_Required action_
Extract exactly those lines that lie between the start of the material and the line with "Traces and frames**", including both boundary lines and no others.

_Study material_
--------------------
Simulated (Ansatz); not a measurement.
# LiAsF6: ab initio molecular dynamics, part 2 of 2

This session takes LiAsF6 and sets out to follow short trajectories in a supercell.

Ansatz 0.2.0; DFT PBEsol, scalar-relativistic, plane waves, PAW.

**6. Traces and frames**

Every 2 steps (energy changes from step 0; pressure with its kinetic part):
--------------------

_Exercise answer_
Simulated (Ansatz); not a measurement.
# LiAsF6: ab initio molecular dynamics, part 2 of 2

This session takes LiAsF6 and sets out to follow short trajectories in a supercell.

Ansatz 0.2.0; DFT PBEsol, scalar-relativistic, plane waves, PAW.

**6. Traces and frames**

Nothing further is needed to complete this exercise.